◆ Work task ◆
Only one stretch of the data below is needed. Output the lines from the one with "The barrier lies" up to and including the one with "Compare with the affinity", exactly as they stand.

───── Data provided

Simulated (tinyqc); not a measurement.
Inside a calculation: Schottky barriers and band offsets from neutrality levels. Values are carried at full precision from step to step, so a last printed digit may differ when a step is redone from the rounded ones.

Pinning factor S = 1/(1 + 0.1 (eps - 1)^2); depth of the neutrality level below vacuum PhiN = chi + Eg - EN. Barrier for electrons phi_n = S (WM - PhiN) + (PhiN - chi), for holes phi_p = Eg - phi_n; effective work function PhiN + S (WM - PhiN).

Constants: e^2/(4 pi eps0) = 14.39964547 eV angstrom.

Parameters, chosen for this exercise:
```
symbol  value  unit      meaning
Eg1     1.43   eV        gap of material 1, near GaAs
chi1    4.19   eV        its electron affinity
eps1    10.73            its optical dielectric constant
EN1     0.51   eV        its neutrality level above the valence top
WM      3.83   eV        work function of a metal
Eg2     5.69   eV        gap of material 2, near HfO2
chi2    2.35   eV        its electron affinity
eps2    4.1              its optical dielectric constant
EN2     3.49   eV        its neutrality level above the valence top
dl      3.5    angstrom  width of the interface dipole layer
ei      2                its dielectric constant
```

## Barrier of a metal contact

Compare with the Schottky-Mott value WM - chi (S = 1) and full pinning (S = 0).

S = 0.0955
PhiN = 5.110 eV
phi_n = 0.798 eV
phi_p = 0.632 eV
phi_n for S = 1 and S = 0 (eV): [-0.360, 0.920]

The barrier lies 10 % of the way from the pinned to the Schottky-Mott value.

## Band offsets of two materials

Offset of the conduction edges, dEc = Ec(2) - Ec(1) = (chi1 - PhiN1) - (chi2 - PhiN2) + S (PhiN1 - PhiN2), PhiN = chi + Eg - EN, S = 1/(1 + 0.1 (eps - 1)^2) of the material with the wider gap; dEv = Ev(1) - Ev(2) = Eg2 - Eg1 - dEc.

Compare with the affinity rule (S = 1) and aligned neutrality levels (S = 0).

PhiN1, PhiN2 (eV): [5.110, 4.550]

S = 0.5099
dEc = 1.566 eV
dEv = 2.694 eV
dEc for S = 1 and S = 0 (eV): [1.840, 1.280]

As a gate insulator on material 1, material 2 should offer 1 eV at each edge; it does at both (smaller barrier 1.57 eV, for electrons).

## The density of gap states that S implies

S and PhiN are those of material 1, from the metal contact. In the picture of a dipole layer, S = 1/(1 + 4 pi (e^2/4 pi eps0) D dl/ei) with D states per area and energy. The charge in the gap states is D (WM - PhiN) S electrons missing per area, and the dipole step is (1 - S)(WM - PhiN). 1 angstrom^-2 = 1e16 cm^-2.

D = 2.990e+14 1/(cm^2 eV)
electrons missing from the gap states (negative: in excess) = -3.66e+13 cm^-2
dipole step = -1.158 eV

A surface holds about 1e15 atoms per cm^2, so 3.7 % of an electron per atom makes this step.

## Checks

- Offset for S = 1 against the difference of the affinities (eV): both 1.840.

──────────

◆ Answer space ◆
The barrier lies 10 % of the way from the pinned to the Schottky-Mott value.

## Band offsets of two materials

Offset of the conduction edges, dEc = Ec(2) - Ec(1) = (chi1 - PhiN1) - (chi2 - PhiN2) + S (PhiN1 - PhiN2), PhiN = chi + Eg - EN, S = 1/(1 + 0.1 (eps - 1)^2) of the material with the wider gap; dEv = Ev(1) - Ev(2) = Eg2 - Eg1 - dEc.

Compare with the affinity rule (S = 1) and aligned neutrality levels (S = 0).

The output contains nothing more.